**Records provided:**
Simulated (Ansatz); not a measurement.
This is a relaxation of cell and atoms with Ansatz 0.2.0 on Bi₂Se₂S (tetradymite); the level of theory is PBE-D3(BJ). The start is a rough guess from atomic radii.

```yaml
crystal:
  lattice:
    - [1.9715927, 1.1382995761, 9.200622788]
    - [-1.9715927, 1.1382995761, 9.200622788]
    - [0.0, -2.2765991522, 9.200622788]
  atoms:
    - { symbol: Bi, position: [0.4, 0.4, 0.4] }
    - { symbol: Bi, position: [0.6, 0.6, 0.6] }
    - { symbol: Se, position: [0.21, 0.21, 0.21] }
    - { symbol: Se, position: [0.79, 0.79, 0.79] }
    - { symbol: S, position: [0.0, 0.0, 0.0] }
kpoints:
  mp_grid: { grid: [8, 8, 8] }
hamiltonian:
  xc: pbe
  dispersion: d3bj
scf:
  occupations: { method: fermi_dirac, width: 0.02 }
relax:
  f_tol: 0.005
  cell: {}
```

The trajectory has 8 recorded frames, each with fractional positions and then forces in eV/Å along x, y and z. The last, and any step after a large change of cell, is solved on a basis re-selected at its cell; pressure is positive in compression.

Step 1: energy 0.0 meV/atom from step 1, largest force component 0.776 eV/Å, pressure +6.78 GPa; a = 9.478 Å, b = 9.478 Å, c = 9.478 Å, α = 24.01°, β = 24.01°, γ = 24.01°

**Work instruction:**
Each entry needs to be written out again, exactly as given.

**Answer space:**
Simulated (Ansatz); not a measurement.
This is a relaxation of cell and atoms with Ansatz 0.2.0 on Bi₂Se₂S (tetradymite); the level of theory is PBE-D3(BJ). The start is a rough guess from atomic radii.

```yaml
crystal:
  lattice:
    - [1.9715927, 1.1382995761, 9.200622788]
    - [-1.9715927, 1.1382995761, 9.200622788]
    - [0.0, -2.2765991522, 9.200622788]
  atoms:
    - { symbol: Bi, position: [0.4, 0.4, 0.4] }
    - { symbol: Bi, position: [0.6, 0.6, 0.6] }
    - { symbol: Se, position: [0.21, 0.21, 0.21] }
    - { symbol: Se, position: [0.79, 0.79, 0.79] }
    - { symbol: S, position: [0.0, 0.0, 0.0] }
kpoints:
  mp_grid: { grid: [8, 8, 8] }
hamiltonian:
  xc: pbe
  dispersion: d3bj
scf:
  occupations: { method: fermi_dirac, width: 0.02 }
relax:
  f_tol: 0.005
  cell: {}
```

The trajectory has 8 recorded frames, each with fractional positions and then forces in eV/Å along x, y and z. The last, and any step after a large change of cell, is solved on a basis re-selected at its cell; pressure is positive in compression.

Step 1: energy 0.0 meV/atom from step 1, largest force component 0.776 eV/Å, pressure +6.78 GPa; a = 9.478 Å, b = 9.478 Å, c = 9.478 Å, α = 24.01°, β = 24.01°, γ = 24.01°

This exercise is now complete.